▶ [ASSIGNED TASK] Transcribe all records, preserving every character.

▶ [GIVEN ENTRIES]
○ ○ ○ ○ ○

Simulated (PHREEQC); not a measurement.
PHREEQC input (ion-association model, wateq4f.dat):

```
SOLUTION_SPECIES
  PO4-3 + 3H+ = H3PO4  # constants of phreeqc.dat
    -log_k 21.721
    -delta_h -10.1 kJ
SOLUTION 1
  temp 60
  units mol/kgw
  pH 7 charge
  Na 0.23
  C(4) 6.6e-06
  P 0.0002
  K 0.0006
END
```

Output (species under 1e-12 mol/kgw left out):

○ ○ ○ ○ ○

▶ [EXERCISE OUTPUT]
Simulated (PHREEQC); not a measurement.
PHREEQC input (ion-association model, wateq4f.dat):

```
SOLUTION_SPECIES
  PO4-3 + 3H+ = H3PO4  # constants of phreeqc.dat
    -log_k 21.721
    -delta_h -10.1 kJ
SOLUTION 1
  temp 60
  units mol/kgw
  pH 7 charge
  Na 0.23
  C(4) 6.6e-06
  P 0.0002
  K 0.0006
END
```

Output (species under 1e-12 mol/kgw left out):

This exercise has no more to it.